Supplied information: Begin
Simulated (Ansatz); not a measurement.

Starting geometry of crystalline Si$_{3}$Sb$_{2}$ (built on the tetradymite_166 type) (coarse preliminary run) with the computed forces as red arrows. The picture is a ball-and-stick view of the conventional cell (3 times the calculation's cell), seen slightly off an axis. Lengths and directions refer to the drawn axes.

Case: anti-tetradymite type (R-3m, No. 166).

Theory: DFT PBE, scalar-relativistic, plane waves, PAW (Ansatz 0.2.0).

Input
Supplied information: End

▶ **Task item**
Print every record exactly as written.

▶ **Exercise response**
Simulated (Ansatz); not a measurement.

Starting geometry of crystalline Si$_{3}$Sb$_{2}$ (built on the tetradymite_166 type) (coarse preliminary run) with the computed forces as red arrows. The picture is a ball-and-stick view of the conventional cell (3 times the calculation's cell), seen slightly off an axis. Lengths and directions refer to the drawn axes.

Case: anti-tetradymite type (R-3m, No. 166).

Theory: DFT PBE, scalar-relativistic, plane waves, PAW (Ansatz 0.2.0).

Input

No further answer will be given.